**Given information**:
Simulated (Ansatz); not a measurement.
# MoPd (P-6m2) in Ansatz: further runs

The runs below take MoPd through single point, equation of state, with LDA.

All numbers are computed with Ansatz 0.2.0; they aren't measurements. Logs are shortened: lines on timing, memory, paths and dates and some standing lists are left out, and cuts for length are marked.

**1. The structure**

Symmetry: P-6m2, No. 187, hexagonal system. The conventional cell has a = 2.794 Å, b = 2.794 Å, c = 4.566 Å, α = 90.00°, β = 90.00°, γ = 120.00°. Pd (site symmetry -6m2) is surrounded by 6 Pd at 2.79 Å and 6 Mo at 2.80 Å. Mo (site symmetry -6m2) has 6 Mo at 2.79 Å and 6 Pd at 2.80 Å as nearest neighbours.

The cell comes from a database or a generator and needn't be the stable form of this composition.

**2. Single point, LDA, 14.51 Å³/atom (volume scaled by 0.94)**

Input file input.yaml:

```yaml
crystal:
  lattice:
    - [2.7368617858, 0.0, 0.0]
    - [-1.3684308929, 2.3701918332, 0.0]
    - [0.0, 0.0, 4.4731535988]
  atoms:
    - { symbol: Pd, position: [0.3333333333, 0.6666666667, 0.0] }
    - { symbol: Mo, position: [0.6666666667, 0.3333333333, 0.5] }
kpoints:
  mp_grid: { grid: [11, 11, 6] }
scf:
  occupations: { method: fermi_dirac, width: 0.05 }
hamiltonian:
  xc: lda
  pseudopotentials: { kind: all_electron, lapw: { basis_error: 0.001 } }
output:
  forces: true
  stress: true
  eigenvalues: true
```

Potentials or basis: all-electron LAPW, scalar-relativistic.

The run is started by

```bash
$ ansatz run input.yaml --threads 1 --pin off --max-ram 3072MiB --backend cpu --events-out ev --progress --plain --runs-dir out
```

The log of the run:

**Assigned task**: Lines after the one containing "Symmetry: P-6m2, No." are left out; every line from the start of the entries through that line is restated word for word.

**Exercise solution**:
Simulated (Ansatz); not a measurement.
# MoPd (P-6m2) in Ansatz: further runs

The runs below take MoPd through single point, equation of state, with LDA.

All numbers are computed with Ansatz 0.2.0; they aren't measurements. Logs are shortened: lines on timing, memory, paths and dates and some standing lists are left out, and cuts for length are marked.

**1. The structure**

Symmetry: P-6m2, No. 187, hexagonal system. The conventional cell has a = 2.794 Å, b = 2.794 Å, c = 4.566 Å, α = 90.00°, β = 90.00°, γ = 120.00°. Pd (site symmetry -6m2) is surrounded by 6 Pd at 2.79 Å and 6 Mo at 2.80 Å. Mo (site symmetry -6m2) has 6 Mo at 2.79 Å and 6 Pd at 2.80 Å as nearest neighbours.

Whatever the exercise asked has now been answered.